• _REQUIRED ACTION_
From the first line to the last, print the records exactly.

• _EXTRACTED RECORDS_
>>>>

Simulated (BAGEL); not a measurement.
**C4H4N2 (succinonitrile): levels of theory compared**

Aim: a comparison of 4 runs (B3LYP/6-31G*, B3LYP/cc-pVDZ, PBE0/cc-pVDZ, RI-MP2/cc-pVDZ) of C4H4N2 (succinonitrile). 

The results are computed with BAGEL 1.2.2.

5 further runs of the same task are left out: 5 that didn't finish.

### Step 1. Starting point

<<<<

• _ANSWER AREA_
Simulated (BAGEL); not a measurement.
**C4H4N2 (succinonitrile): levels of theory compared**

Aim: a comparison of 4 runs (B3LYP/6-31G*, B3LYP/cc-pVDZ, PBE0/cc-pVDZ, RI-MP2/cc-pVDZ) of C4H4N2 (succinonitrile). 

The results are computed with BAGEL 1.2.2.

5 further runs of the same task are left out: 5 that didn't finish.

### Step 1. Starting point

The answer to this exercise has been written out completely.